▸ **WORK REQUEST**
Once you have read the entries below, repeat all of them exactly.

================================
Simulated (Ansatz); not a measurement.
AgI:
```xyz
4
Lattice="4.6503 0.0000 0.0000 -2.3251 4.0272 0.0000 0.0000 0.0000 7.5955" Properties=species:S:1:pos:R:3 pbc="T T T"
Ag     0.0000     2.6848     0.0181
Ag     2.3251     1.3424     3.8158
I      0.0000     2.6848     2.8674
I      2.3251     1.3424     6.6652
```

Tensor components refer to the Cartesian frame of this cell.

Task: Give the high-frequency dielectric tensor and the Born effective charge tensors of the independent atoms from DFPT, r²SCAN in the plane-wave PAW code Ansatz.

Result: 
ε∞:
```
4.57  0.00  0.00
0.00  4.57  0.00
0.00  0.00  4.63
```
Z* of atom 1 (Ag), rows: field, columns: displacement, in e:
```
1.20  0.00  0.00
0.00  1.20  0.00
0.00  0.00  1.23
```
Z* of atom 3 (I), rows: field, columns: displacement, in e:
================================

▸ **WORKED SOLUTION**
Simulated (Ansatz); not a measurement.
AgI:
```xyz
4
Lattice="4.6503 0.0000 0.0000 -2.3251 4.0272 0.0000 0.0000 0.0000 7.5955" Properties=species:S:1:pos:R:3 pbc="T T T"
Ag     0.0000     2.6848     0.0181
Ag     2.3251     1.3424     3.8158
I      0.0000     2.6848     2.8674
I      2.3251     1.3424     6.6652
```

Tensor components refer to the Cartesian frame of this cell.

Task: Give the high-frequency dielectric tensor and the Born effective charge tensors of the independent atoms from DFPT, r²SCAN in the plane-wave PAW code Ansatz.

Result: 
ε∞:
```
4.57  0.00  0.00
0.00  4.57  0.00
0.00  0.00  4.63
```
Z* of atom 1 (Ag), rows: field, columns: displacement, in e:
```
1.20  0.00  0.00
0.00  1.20  0.00
0.00  0.00  1.23
```
Z* of atom 3 (I), rows: field, columns: displacement, in e:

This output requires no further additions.